**Task item:** The listing that follows should be copied in full, exactly as written.

**********
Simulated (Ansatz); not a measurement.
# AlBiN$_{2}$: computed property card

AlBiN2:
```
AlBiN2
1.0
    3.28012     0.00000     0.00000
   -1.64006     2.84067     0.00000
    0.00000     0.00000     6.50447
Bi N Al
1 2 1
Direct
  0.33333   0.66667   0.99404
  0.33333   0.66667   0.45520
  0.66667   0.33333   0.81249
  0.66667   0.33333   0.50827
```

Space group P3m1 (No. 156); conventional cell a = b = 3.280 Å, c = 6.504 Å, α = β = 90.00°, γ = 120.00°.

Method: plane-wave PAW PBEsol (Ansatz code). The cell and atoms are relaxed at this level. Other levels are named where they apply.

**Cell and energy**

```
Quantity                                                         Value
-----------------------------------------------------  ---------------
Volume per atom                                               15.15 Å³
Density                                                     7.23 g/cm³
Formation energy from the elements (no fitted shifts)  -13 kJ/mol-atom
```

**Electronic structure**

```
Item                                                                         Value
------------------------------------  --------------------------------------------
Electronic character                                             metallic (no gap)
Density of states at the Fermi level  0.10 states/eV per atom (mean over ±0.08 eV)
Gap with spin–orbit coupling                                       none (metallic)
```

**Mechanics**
**********

**Answer area:**
Simulated (Ansatz); not a measurement.
# AlBiN$_{2}$: computed property card

AlBiN2:
```
AlBiN2
1.0
    3.28012     0.00000     0.00000
   -1.64006     2.84067     0.00000
    0.00000     0.00000     6.50447
Bi N Al
1 2 1
Direct
  0.33333   0.66667   0.99404
  0.33333   0.66667   0.45520
  0.66667   0.33333   0.81249
  0.66667   0.33333   0.50827
```

Space group P3m1 (No. 156); conventional cell a = b = 3.280 Å, c = 6.504 Å, α = β = 90.00°, γ = 120.00°.

Method: plane-wave PAW PBEsol (Ansatz code). The cell and atoms are relaxed at this level. Other levels are named where they apply.

**Cell and energy**

```
Quantity                                                         Value
-----------------------------------------------------  ---------------
Volume per atom                                               15.15 Å³
Density                                                     7.23 g/cm³
Formation energy from the elements (no fitted shifts)  -13 kJ/mol-atom
```

**Electronic structure**

```
Item                                                                         Value
------------------------------------  --------------------------------------------
Electronic character                                             metallic (no gap)
Density of states at the Fermi level  0.10 states/eV per atom (mean over ±0.08 eV)
Gap with spin–orbit coupling                                       none (metallic)
```

**Mechanics**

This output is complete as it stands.